- _ASSIGNMENT_
Please return the lines below verbatim, beginning at the one that has "22.50 | 0.85 |" and stopping after the one that has "0 | 3.071 | -4.24 | 0.00 |", and add no other lines.

╔══

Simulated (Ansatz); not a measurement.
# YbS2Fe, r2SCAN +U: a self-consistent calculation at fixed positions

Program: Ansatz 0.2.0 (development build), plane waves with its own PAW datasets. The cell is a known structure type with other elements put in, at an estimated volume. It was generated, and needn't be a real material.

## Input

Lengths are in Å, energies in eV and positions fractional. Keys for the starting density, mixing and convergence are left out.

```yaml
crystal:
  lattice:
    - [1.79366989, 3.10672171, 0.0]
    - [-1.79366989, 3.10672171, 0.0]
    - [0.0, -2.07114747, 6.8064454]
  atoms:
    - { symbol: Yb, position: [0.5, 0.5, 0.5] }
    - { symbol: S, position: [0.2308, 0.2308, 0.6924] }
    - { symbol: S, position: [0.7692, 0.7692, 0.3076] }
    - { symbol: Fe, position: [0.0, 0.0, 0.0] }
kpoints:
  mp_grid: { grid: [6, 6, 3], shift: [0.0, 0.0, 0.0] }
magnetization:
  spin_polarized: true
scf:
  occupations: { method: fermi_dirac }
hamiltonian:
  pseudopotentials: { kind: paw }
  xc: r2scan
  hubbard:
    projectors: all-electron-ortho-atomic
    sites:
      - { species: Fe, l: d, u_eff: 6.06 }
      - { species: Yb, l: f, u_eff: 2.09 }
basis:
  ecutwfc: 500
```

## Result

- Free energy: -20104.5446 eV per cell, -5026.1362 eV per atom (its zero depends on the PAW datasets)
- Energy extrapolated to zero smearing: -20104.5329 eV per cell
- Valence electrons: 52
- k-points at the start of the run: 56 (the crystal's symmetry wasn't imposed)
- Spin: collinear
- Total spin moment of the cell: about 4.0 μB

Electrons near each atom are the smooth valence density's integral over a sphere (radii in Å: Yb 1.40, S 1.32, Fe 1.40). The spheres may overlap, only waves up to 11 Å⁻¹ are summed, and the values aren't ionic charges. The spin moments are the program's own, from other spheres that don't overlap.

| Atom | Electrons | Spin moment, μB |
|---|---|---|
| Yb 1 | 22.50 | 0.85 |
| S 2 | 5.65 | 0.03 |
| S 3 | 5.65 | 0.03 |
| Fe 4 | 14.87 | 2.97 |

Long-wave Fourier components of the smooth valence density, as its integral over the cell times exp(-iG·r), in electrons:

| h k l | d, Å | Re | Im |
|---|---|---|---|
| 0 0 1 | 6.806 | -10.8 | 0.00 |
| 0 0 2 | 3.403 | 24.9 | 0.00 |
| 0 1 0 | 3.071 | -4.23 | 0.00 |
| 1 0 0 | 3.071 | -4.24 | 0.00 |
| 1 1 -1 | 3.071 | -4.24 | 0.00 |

╚══

- _EXPECTED ANSWER_
| Yb 1 | 22.50 | 0.85 |
| S 2 | 5.65 | 0.03 |
| S 3 | 5.65 | 0.03 |
| Fe 4 | 14.87 | 2.97 |

Long-wave Fourier components of the smooth valence density, as its integral over the cell times exp(-iG·r), in electrons:

| h k l | d, Å | Re | Im |
|---|---|---|---|
| 0 0 1 | 6.806 | -10.8 | 0.00 |
| 0 0 2 | 3.403 | 24.9 | 0.00 |
| 0 1 0 | 3.071 | -4.23 | 0.00 |
| 1 0 0 | 3.071 | -4.24 | 0.00 |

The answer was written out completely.